:: Record set ::
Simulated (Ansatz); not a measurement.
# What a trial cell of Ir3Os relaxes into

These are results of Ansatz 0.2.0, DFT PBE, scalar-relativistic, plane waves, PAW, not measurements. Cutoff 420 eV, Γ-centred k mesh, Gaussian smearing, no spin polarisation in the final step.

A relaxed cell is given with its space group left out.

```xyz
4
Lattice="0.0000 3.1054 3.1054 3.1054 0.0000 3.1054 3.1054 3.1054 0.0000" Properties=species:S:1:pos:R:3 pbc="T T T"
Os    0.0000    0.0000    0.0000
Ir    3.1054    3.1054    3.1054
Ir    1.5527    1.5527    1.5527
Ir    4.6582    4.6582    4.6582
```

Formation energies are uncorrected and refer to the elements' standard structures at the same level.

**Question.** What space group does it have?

:: Work request ::
Set the whole listing down again so that it matches the original exactly.

:: Response area ::
Simulated (Ansatz); not a measurement.
# What a trial cell of Ir3Os relaxes into

These are results of Ansatz 0.2.0, DFT PBE, scalar-relativistic, plane waves, PAW, not measurements. Cutoff 420 eV, Γ-centred k mesh, Gaussian smearing, no spin polarisation in the final step.

A relaxed cell is given with its space group left out.

```xyz
4
Lattice="0.0000 3.1054 3.1054 3.1054 0.0000 3.1054 3.1054 3.1054 0.0000" Properties=species:S:1:pos:R:3 pbc="T T T"
Os    0.0000    0.0000    0.0000
Ir    3.1054    3.1054    3.1054
Ir    1.5527    1.5527    1.5527
Ir    4.6582    4.6582    4.6582
```

Formation energies are uncorrected and refer to the elements' standard structures at the same level.

**Question.** What space group does it have?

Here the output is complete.